Activity
All of the data must be printed exactly; please include every line.

Dataset
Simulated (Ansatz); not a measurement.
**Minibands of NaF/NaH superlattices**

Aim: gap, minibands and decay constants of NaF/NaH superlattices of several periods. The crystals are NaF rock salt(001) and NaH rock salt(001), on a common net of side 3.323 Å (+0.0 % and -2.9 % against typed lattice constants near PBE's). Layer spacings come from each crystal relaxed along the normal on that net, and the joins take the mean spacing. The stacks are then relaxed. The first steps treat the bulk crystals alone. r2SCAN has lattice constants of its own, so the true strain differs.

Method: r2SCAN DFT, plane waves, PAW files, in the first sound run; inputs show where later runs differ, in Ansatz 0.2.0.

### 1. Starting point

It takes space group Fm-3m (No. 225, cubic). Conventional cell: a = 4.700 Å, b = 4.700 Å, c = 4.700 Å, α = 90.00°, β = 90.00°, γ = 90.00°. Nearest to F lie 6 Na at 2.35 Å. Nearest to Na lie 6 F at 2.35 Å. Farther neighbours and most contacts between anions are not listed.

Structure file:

Task answer
Simulated (Ansatz); not a measurement.
**Minibands of NaF/NaH superlattices**

Aim: gap, minibands and decay constants of NaF/NaH superlattices of several periods. The crystals are NaF rock salt(001) and NaH rock salt(001), on a common net of side 3.323 Å (+0.0 % and -2.9 % against typed lattice constants near PBE's). Layer spacings come from each crystal relaxed along the normal on that net, and the joins take the mean spacing. The stacks are then relaxed. The first steps treat the bulk crystals alone. r2SCAN has lattice constants of its own, so the true strain differs.

Method: r2SCAN DFT, plane waves, PAW files, in the first sound run; inputs show where later runs differ, in Ansatz 0.2.0.

### 1. Starting point

It takes space group Fm-3m (No. 225, cubic). Conventional cell: a = 4.700 Å, b = 4.700 Å, c = 4.700 Å, α = 90.00°, β = 90.00°, γ = 90.00°. Nearest to F lie 6 Na at 2.35 Å. Nearest to Na lie 6 F at 2.35 Å. Farther neighbours and most contacts between anions are not listed.

Structure file:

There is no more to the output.